• **WORK REQUEST**
Give the lines of the material verbatim, from the first line to the line with "A: The shortest", including both.

• **RECORD SET**
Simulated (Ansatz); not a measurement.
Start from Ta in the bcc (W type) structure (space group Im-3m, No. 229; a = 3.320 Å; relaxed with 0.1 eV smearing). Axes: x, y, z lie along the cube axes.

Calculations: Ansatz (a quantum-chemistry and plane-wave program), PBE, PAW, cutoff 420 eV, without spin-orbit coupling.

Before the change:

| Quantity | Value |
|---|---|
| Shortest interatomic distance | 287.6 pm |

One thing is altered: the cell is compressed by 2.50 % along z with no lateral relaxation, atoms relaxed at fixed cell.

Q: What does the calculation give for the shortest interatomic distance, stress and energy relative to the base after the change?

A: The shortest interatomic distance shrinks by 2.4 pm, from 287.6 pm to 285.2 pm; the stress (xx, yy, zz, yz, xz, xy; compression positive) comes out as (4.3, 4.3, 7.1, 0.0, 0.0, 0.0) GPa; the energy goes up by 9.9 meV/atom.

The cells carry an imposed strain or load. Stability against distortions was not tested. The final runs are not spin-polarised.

• **ANSWER BOX**
Simulated (Ansatz); not a measurement.
Start from Ta in the bcc (W type) structure (space group Im-3m, No. 229; a = 3.320 Å; relaxed with 0.1 eV smearing). Axes: x, y, z lie along the cube axes.

Calculations: Ansatz (a quantum-chemistry and plane-wave program), PBE, PAW, cutoff 420 eV, without spin-orbit coupling.

Before the change:

| Quantity | Value |
|---|---|
| Shortest interatomic distance | 287.6 pm |

One thing is altered: the cell is compressed by 2.50 % along z with no lateral relaxation, atoms relaxed at fixed cell.

Q: What does the calculation give for the shortest interatomic distance, stress and energy relative to the base after the change?

A: The shortest interatomic distance shrinks by 2.4 pm, from 287.6 pm to 285.2 pm; the stress (xx, yy, zz, yz, xz, xy; compression positive) comes out as (4.3, 4.3, 7.1, 0.0, 0.0, 0.0) GPa; the energy goes up by 9.9 meV/atom.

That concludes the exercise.